---+---

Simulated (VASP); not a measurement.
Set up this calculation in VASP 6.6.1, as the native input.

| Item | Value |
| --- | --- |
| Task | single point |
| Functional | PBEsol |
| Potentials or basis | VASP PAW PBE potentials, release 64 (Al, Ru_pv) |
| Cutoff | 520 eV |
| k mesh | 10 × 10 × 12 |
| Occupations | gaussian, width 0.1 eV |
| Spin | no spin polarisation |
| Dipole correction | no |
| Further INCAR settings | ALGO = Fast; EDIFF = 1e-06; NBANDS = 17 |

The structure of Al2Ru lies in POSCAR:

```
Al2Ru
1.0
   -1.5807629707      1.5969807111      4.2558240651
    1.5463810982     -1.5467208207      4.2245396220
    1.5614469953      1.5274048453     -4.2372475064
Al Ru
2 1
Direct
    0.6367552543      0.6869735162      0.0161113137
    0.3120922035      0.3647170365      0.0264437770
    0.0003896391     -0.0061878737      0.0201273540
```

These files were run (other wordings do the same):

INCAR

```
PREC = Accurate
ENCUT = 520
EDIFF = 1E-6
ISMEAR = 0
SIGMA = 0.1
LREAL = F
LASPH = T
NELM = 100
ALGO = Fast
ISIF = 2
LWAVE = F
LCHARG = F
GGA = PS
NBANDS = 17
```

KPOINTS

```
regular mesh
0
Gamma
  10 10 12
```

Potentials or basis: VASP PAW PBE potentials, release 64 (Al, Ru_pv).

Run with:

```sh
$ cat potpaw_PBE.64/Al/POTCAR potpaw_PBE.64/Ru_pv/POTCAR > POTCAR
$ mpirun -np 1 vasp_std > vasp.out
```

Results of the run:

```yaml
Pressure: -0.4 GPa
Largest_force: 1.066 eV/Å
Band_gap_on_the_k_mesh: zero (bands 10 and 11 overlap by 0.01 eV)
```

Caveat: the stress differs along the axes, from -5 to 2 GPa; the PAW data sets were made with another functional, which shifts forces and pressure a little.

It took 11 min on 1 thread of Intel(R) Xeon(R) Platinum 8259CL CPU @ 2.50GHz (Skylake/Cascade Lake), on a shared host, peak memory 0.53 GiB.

---+---

**Work order:** Word for word, reproduce the lines of the listing from the first one through the line containing "Caveat: the stress", and no more.

**Answer space:**
Simulated (VASP); not a measurement.
Set up this calculation in VASP 6.6.1, as the native input.

| Item | Value |
| --- | --- |
| Task | single point |
| Functional | PBEsol |
| Potentials or basis | VASP PAW PBE potentials, release 64 (Al, Ru_pv) |
| Cutoff | 520 eV |
| k mesh | 10 × 10 × 12 |
| Occupations | gaussian, width 0.1 eV |
| Spin | no spin polarisation |
| Dipole correction | no |
| Further INCAR settings | ALGO = Fast; EDIFF = 1e-06; NBANDS = 17 |

The structure of Al2Ru lies in POSCAR:

```
Al2Ru
1.0
   -1.5807629707      1.5969807111      4.2558240651
    1.5463810982     -1.5467208207      4.2245396220
    1.5614469953      1.5274048453     -4.2372475064
Al Ru
2 1
Direct
    0.6367552543      0.6869735162      0.0161113137
    0.3120922035      0.3647170365      0.0264437770
    0.0003896391     -0.0061878737      0.0201273540
```

These files were run (other wordings do the same):

INCAR

```
PREC = Accurate
ENCUT = 520
EDIFF = 1E-6
ISMEAR = 0
SIGMA = 0.1
LREAL = F
LASPH = T
NELM = 100
ALGO = Fast
ISIF = 2
LWAVE = F
LCHARG = F
GGA = PS
NBANDS = 17
```

KPOINTS

```
regular mesh
0
Gamma
  10 10 12
```

Potentials or basis: VASP PAW PBE potentials, release 64 (Al, Ru_pv).

Run with:

```sh
$ cat potpaw_PBE.64/Al/POTCAR potpaw_PBE.64/Ru_pv/POTCAR > POTCAR
$ mpirun -np 1 vasp_std > vasp.out
```

Results of the run:

```yaml
Pressure: -0.4 GPa
Largest_force: 1.066 eV/Å
Band_gap_on_the_k_mesh: zero (bands 10 and 11 overlap by 0.01 eV)
```

Caveat: the stress differs along the axes, from -5 to 2 GPa; the PAW data sets were made with another functional, which shifts forces and pressure a little.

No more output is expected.